Segment Start: Extracted data

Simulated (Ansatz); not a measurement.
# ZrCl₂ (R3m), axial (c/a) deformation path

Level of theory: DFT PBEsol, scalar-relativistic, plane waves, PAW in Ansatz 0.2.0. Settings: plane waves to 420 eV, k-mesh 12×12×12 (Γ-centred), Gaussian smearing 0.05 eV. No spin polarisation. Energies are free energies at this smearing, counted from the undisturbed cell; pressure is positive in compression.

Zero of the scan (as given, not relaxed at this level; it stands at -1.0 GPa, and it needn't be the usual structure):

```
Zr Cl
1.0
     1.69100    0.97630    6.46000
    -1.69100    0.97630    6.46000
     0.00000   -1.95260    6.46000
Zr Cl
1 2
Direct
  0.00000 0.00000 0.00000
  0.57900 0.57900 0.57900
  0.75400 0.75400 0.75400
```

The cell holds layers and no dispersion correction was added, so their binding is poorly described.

Segment End: Extracted data

Retype exactly the lines of the data above, starting at its first line and finishing with the line that has "# ZrCl₂ (R3m), axial (c/a) deformation path" in it.

* _Problem solution_
Simulated (Ansatz); not a measurement.
# ZrCl₂ (R3m), axial (c/a) deformation path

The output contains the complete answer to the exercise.